※ ※ ※
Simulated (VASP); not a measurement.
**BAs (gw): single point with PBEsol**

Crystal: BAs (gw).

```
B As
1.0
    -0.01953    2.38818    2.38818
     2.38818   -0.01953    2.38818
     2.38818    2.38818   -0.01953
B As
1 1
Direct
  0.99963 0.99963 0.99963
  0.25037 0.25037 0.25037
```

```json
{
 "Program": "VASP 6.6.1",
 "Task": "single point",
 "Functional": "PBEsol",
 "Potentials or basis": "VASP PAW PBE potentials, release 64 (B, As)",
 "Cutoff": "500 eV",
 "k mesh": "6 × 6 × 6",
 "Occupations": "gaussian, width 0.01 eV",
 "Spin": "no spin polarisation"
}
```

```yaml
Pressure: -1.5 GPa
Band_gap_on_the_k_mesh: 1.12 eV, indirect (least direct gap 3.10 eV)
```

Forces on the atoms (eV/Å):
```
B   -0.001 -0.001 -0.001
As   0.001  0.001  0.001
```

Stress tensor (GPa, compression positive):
※ ※ ※

__WORK ORDER__: Copy out the data in full, exactly.

__ANSWER SPACE__:
Simulated (VASP); not a measurement.
**BAs (gw): single point with PBEsol**

Crystal: BAs (gw).

```
B As
1.0
    -0.01953    2.38818    2.38818
     2.38818   -0.01953    2.38818
     2.38818    2.38818   -0.01953
B As
1 1
Direct
  0.99963 0.99963 0.99963
  0.25037 0.25037 0.25037
```

```json
{
 "Program": "VASP 6.6.1",
 "Task": "single point",
 "Functional": "PBEsol",
 "Potentials or basis": "VASP PAW PBE potentials, release 64 (B, As)",
 "Cutoff": "500 eV",
 "k mesh": "6 × 6 × 6",
 "Occupations": "gaussian, width 0.01 eV",
 "Spin": "no spin polarisation"
}
```

```yaml
Pressure: -1.5 GPa
Band_gap_on_the_k_mesh: 1.12 eV, indirect (least direct gap 3.10 eV)
```

Forces on the atoms (eV/Å):
```
B   -0.001 -0.001 -0.001
As   0.001  0.001  0.001
```

Stress tensor (GPa, compression positive):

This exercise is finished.